_ _ _ _ _ _ _

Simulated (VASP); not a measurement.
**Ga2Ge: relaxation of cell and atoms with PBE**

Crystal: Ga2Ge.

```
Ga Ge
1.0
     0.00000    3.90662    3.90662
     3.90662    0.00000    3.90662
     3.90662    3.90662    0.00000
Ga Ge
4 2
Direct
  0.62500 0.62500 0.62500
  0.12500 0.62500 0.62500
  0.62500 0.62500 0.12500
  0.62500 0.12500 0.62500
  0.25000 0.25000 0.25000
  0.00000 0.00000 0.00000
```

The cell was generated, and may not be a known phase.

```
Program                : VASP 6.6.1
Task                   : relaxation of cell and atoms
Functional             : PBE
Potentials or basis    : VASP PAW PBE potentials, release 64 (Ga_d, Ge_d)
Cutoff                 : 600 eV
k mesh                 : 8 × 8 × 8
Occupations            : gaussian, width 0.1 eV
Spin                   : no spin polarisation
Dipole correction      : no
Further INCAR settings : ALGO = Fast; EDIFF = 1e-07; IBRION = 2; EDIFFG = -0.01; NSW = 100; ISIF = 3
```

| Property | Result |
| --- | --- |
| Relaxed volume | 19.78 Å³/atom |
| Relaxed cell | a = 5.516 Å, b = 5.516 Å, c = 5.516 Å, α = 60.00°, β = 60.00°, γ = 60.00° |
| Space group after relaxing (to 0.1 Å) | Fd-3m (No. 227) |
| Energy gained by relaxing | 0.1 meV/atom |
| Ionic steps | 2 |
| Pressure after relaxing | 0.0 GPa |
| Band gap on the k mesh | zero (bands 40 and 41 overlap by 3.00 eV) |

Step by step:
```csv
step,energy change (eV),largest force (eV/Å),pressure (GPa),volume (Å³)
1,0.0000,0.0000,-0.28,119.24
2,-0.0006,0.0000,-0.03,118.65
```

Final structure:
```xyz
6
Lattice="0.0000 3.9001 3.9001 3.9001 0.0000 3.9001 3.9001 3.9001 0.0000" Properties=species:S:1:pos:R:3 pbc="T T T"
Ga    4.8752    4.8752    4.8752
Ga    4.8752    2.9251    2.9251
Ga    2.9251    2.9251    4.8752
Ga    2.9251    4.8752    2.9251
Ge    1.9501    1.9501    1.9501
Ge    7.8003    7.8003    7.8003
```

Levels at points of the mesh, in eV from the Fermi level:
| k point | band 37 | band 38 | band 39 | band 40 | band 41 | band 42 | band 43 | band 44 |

_ _ _ _ _ _ _

> [REQUIREMENT] Through the line that holds "Levels at points", repeat the material above exactly, starting at its first line.

> [EXERCISE SOLUTION]
Simulated (VASP); not a measurement.
**Ga2Ge: relaxation of cell and atoms with PBE**

Crystal: Ga2Ge.

```
Ga Ge
1.0
     0.00000    3.90662    3.90662
     3.90662    0.00000    3.90662
     3.90662    3.90662    0.00000
Ga Ge
4 2
Direct
  0.62500 0.62500 0.62500
  0.12500 0.62500 0.62500
  0.62500 0.62500 0.12500
  0.62500 0.12500 0.62500
  0.25000 0.25000 0.25000
  0.00000 0.00000 0.00000
```

The cell was generated, and may not be a known phase.

```
Program                : VASP 6.6.1
Task                   : relaxation of cell and atoms
Functional             : PBE
Potentials or basis    : VASP PAW PBE potentials, release 64 (Ga_d, Ge_d)
Cutoff                 : 600 eV
k mesh                 : 8 × 8 × 8
Occupations            : gaussian, width 0.1 eV
Spin                   : no spin polarisation
Dipole correction      : no
Further INCAR settings : ALGO = Fast; EDIFF = 1e-07; IBRION = 2; EDIFFG = -0.01; NSW = 100; ISIF = 3
```

| Property | Result |
| --- | --- |
| Relaxed volume | 19.78 Å³/atom |
| Relaxed cell | a = 5.516 Å, b = 5.516 Å, c = 5.516 Å, α = 60.00°, β = 60.00°, γ = 60.00° |
| Space group after relaxing (to 0.1 Å) | Fd-3m (No. 227) |
| Energy gained by relaxing | 0.1 meV/atom |
| Ionic steps | 2 |
| Pressure after relaxing | 0.0 GPa |
| Band gap on the k mesh | zero (bands 40 and 41 overlap by 3.00 eV) |

Step by step:
```csv
step,energy change (eV),largest force (eV/Å),pressure (GPa),volume (Å³)
1,0.0000,0.0000,-0.28,119.24
2,-0.0006,0.0000,-0.03,118.65
```

Final structure:
```xyz
6
Lattice="0.0000 3.9001 3.9001 3.9001 0.0000 3.9001 3.9001 3.9001 0.0000" Properties=species:S:1:pos:R:3 pbc="T T T"
Ga    4.8752    4.8752    4.8752
Ga    4.8752    2.9251    2.9251
Ga    2.9251    2.9251    4.8752
Ga    2.9251    4.8752    2.9251
Ge    1.9501    1.9501    1.9501
Ge    7.8003    7.8003    7.8003
```

Levels at points of the mesh, in eV from the Fermi level:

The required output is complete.